→ TASK ITEM:
Exactly reproduce each entry, leaving out nothing.

..............................
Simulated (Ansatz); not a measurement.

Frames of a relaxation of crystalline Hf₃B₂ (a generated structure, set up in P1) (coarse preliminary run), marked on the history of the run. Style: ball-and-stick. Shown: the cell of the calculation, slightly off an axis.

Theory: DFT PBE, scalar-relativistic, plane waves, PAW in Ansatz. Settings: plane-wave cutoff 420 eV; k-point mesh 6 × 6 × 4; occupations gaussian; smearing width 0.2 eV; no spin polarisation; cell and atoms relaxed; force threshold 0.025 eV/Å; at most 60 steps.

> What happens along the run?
..............................

→ TASK RESULT:
Simulated (Ansatz); not a measurement.

Frames of a relaxation of crystalline Hf₃B₂ (a generated structure, set up in P1) (coarse preliminary run), marked on the history of the run. Style: ball-and-stick. Shown: the cell of the calculation, slightly off an axis.

Theory: DFT PBE, scalar-relativistic, plane waves, PAW in Ansatz. Settings: plane-wave cutoff 420 eV; k-point mesh 6 × 6 × 4; occupations gaussian; smearing width 0.2 eV; no spin polarisation; cell and atoms relaxed; force threshold 0.025 eV/Å; at most 60 steps.

> What happens along the run?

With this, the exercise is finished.